ACTION ITEM: Would you return the full listing exactly, with nothing altered?

****************

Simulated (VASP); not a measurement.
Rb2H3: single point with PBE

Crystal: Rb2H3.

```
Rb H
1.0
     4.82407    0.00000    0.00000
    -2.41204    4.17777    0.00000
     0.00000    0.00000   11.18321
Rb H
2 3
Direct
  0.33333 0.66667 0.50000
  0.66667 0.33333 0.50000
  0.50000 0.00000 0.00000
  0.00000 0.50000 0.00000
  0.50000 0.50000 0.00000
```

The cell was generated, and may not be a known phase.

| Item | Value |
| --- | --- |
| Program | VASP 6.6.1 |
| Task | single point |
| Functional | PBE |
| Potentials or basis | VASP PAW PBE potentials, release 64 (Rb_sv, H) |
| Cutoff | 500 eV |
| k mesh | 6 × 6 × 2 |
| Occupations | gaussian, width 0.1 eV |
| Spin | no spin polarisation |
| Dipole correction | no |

****************

REPLY:
Simulated (VASP); not a measurement.
Rb2H3: single point with PBE

Crystal: Rb2H3.

```
Rb H
1.0
     4.82407    0.00000    0.00000
    -2.41204    4.17777    0.00000
     0.00000    0.00000   11.18321
Rb H
2 3
Direct
  0.33333 0.66667 0.50000
  0.66667 0.33333 0.50000
  0.50000 0.00000 0.00000
  0.00000 0.50000 0.00000
  0.50000 0.50000 0.00000
```

The cell was generated, and may not be a known phase.

| Item | Value |
| --- | --- |
| Program | VASP 6.6.1 |
| Task | single point |
| Functional | PBE |
| Potentials or basis | VASP PAW PBE potentials, release 64 (Rb_sv, H) |
| Cutoff | 500 eV |
| k mesh | 6 × 6 × 2 |
| Occupations | gaussian, width 0.1 eV |
| Spin | no spin polarisation |
| Dipole correction | no |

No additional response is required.